Material supplied =>
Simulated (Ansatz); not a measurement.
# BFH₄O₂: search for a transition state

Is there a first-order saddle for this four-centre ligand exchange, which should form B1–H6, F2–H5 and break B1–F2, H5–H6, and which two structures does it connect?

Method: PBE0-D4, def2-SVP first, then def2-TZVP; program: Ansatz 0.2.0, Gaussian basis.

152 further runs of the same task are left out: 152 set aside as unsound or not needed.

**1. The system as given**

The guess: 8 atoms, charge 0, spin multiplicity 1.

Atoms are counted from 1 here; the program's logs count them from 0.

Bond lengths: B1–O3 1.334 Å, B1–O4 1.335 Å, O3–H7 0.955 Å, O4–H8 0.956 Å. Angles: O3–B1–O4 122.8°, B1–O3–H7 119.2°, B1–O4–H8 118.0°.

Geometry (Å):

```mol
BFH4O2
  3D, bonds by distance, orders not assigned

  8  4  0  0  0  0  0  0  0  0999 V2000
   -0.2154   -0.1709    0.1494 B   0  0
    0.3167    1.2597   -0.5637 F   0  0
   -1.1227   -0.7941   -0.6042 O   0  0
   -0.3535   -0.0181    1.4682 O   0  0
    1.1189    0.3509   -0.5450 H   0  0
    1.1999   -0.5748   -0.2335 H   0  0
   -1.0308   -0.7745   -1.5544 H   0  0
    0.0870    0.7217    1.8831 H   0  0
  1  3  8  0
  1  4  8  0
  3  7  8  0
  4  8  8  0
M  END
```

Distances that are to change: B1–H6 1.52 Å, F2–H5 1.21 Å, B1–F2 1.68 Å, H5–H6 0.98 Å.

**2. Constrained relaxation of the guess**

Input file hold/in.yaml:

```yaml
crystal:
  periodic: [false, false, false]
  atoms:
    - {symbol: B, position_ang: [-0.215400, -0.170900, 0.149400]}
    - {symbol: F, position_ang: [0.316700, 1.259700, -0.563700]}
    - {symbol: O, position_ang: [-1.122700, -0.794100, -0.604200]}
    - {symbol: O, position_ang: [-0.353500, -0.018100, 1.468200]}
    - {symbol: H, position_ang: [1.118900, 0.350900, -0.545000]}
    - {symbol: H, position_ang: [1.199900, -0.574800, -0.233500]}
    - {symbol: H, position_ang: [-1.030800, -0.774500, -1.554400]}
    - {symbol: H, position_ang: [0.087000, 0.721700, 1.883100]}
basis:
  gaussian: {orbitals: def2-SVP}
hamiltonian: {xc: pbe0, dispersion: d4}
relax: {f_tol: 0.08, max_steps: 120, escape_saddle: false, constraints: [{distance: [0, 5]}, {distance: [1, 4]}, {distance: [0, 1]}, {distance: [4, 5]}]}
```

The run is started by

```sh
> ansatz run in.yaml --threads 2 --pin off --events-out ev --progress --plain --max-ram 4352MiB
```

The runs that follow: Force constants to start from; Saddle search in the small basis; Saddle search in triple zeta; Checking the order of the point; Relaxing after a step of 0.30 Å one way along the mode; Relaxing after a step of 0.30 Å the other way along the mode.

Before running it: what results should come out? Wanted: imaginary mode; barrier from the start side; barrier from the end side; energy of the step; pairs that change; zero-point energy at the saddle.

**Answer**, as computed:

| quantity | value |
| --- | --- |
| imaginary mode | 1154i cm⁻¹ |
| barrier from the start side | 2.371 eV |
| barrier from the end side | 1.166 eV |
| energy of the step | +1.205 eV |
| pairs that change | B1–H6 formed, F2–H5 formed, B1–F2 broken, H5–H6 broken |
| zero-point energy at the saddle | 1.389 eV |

Requirement => Exactly as written, repeat the lines from the start of the listing through the line containing "Method: PBE0-D4, def2-SVP", both included.

Task output =>
Simulated (Ansatz); not a measurement.
# BFH₄O₂: search for a transition state

Is there a first-order saddle for this four-centre ligand exchange, which should form B1–H6, F2–H5 and break B1–F2, H5–H6, and which two structures does it connect?

Method: PBE0-D4, def2-SVP first, then def2-TZVP; program: Ansatz 0.2.0, Gaussian basis.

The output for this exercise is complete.